_REQUIRED ACTION_. Reproduce every entry exactly as written.

══ DATA SECTION

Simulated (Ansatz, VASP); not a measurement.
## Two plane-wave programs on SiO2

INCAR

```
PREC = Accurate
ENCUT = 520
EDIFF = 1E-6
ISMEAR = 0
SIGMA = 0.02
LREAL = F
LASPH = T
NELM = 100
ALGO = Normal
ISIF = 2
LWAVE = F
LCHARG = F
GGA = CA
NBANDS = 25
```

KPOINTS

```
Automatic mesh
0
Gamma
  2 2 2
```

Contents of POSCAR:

════

_SOLUTION_.
Simulated (Ansatz, VASP); not a measurement.
## Two plane-wave programs on SiO2

INCAR

```
PREC = Accurate
ENCUT = 520
EDIFF = 1E-6
ISMEAR = 0
SIGMA = 0.02
LREAL = F
LASPH = T
NELM = 100
ALGO = Normal
ISIF = 2
LWAVE = F
LCHARG = F
GGA = CA
NBANDS = 25
```

KPOINTS

```
Automatic mesh
0
Gamma
  2 2 2
```

Contents of POSCAR:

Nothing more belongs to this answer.